ASSIGNMENT >> Beginning at the top of the listing, repeat each line exactly until the line with "The same calculation" has been repeated too.

ENTRIES PROVIDED >>
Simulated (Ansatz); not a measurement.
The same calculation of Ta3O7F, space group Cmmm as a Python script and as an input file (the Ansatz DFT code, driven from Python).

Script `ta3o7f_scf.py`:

EXERCISE RESULT >>
Simulated (Ansatz); not a measurement.
The same calculation of Ta3O7F, space group Cmmm as a Python script and as an input file (the Ansatz DFT code, driven from Python).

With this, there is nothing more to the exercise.